○ ○ ○ ○ ○ ○ ○
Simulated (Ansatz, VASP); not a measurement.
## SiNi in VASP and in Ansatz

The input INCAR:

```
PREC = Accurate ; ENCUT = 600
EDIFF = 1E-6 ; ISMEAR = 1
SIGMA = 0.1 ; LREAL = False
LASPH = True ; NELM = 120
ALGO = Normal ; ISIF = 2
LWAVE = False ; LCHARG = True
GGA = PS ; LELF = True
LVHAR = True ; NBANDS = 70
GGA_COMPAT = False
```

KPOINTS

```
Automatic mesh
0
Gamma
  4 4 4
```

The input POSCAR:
○ ○ ○ ○ ○ ○ ○

• **WORK INSTRUCTION**
Return what is listed above, exactly and completely.

• **TASK OUTPUT**
Simulated (Ansatz, VASP); not a measurement.
## SiNi in VASP and in Ansatz

The input INCAR:

```
PREC = Accurate ; ENCUT = 600
EDIFF = 1E-6 ; ISMEAR = 1
SIGMA = 0.1 ; LREAL = False
LASPH = True ; NELM = 120
ALGO = Normal ; ISIF = 2
LWAVE = False ; LCHARG = True
GGA = PS ; LELF = True
LVHAR = True ; NBANDS = 70
GGA_COMPAT = False
```

KPOINTS

```
Automatic mesh
0
Gamma
  4 4 4
```

The input POSCAR:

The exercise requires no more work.